## MATERIAL SHOWN
....

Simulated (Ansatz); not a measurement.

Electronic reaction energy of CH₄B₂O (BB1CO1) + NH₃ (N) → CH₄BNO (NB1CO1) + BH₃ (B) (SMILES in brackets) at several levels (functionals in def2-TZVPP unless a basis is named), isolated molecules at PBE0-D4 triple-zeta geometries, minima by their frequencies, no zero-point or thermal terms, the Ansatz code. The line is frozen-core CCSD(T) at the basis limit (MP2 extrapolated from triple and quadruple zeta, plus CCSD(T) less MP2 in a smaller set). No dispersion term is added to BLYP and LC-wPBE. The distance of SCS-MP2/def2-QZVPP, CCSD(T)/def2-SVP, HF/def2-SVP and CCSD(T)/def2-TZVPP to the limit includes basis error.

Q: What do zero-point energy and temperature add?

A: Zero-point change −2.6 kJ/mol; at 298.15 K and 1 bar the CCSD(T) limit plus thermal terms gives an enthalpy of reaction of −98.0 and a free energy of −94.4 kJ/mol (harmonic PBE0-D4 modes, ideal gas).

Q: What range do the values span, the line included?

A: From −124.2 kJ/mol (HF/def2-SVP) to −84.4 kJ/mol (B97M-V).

....

Copy down the material above exactly as it is.

## YOUR RESPONSE
Simulated (Ansatz); not a measurement.

Electronic reaction energy of CH₄B₂O (BB1CO1) + NH₃ (N) → CH₄BNO (NB1CO1) + BH₃ (B) (SMILES in brackets) at several levels (functionals in def2-TZVPP unless a basis is named), isolated molecules at PBE0-D4 triple-zeta geometries, minima by their frequencies, no zero-point or thermal terms, the Ansatz code. The line is frozen-core CCSD(T) at the basis limit (MP2 extrapolated from triple and quadruple zeta, plus CCSD(T) less MP2 in a smaller set). No dispersion term is added to BLYP and LC-wPBE. The distance of SCS-MP2/def2-QZVPP, CCSD(T)/def2-SVP, HF/def2-SVP and CCSD(T)/def2-TZVPP to the limit includes basis error.

Q: What do zero-point energy and temperature add?

A: Zero-point change −2.6 kJ/mol; at 298.15 K and 1 bar the CCSD(T) limit plus thermal terms gives an enthalpy of reaction of −98.0 and a free energy of −94.4 kJ/mol (harmonic PBE0-D4 modes, ideal gas).

Q: What range do the values span, the line included?

A: From −124.2 kJ/mol (HF/def2-SVP) to −84.4 kJ/mol (B97M-V).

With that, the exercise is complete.